*DATA EXTRACTS*.
============

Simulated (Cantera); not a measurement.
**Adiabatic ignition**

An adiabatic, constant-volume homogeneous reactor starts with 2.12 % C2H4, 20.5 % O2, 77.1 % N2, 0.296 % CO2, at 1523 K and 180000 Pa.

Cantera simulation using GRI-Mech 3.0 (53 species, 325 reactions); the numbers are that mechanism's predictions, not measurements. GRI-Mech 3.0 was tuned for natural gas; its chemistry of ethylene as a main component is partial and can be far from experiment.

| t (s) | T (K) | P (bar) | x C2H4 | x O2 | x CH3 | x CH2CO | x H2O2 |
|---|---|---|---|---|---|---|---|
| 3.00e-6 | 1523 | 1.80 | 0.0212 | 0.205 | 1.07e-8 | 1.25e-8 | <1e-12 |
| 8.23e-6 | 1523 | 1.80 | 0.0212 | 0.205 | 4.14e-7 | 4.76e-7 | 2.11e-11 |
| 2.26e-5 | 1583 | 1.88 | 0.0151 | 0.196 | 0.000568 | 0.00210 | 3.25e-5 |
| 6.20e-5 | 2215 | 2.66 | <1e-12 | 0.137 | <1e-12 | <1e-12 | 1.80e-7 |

============

*WORK ORDER*.
Your answer must consist of every line above, transcribed verbatim.

*EXERCISE ANSWER*.
Simulated (Cantera); not a measurement.
**Adiabatic ignition**

An adiabatic, constant-volume homogeneous reactor starts with 2.12 % C2H4, 20.5 % O2, 77.1 % N2, 0.296 % CO2, at 1523 K and 180000 Pa.

Cantera simulation using GRI-Mech 3.0 (53 species, 325 reactions); the numbers are that mechanism's predictions, not measurements. GRI-Mech 3.0 was tuned for natural gas; its chemistry of ethylene as a main component is partial and can be far from experiment.

| t (s) | T (K) | P (bar) | x C2H4 | x O2 | x CH3 | x CH2CO | x H2O2 |
|---|---|---|---|---|---|---|---|
| 3.00e-6 | 1523 | 1.80 | 0.0212 | 0.205 | 1.07e-8 | 1.25e-8 | <1e-12 |
| 8.23e-6 | 1523 | 1.80 | 0.0212 | 0.205 | 4.14e-7 | 4.76e-7 | 2.11e-11 |
| 2.26e-5 | 1583 | 1.88 | 0.0151 | 0.196 | 0.000568 | 0.00210 | 3.25e-5 |
| 6.20e-5 | 2215 | 2.66 | <1e-12 | 0.137 | <1e-12 | <1e-12 | 1.80e-7 |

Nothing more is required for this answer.